Work order:
Each entry must be written out again exactly as it stands.

[[ Information shown, beginning ]]

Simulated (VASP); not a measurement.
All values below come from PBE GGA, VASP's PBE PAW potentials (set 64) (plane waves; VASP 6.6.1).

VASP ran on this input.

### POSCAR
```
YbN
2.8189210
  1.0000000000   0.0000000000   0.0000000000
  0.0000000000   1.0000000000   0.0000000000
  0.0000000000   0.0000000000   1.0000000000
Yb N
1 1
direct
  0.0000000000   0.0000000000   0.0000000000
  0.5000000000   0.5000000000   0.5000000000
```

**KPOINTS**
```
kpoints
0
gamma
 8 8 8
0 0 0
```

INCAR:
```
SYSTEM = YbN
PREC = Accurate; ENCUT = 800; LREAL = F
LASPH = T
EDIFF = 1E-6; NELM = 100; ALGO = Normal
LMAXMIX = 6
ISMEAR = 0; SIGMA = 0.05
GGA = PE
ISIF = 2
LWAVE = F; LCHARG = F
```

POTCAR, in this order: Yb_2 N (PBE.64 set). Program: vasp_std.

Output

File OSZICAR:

[[ Information shown, end ]]

Reply:
Simulated (VASP); not a measurement.
All values below come from PBE GGA, VASP's PBE PAW potentials (set 64) (plane waves; VASP 6.6.1).

VASP ran on this input.

### POSCAR
```
YbN
2.8189210
  1.0000000000   0.0000000000   0.0000000000
  0.0000000000   1.0000000000   0.0000000000
  0.0000000000   0.0000000000   1.0000000000
Yb N
1 1
direct
  0.0000000000   0.0000000000   0.0000000000
  0.5000000000   0.5000000000   0.5000000000
```

**KPOINTS**
```
kpoints
0
gamma
 8 8 8
0 0 0
```

INCAR:
```
SYSTEM = YbN
PREC = Accurate; ENCUT = 800; LREAL = F
LASPH = T
EDIFF = 1E-6; NELM = 100; ALGO = Normal
LMAXMIX = 6
ISMEAR = 0; SIGMA = 0.05
GGA = PE
ISIF = 2
LWAVE = F; LCHARG = F
```

POTCAR, in this order: Yb_2 N (PBE.64 set). Program: vasp_std.

Output

File OSZICAR:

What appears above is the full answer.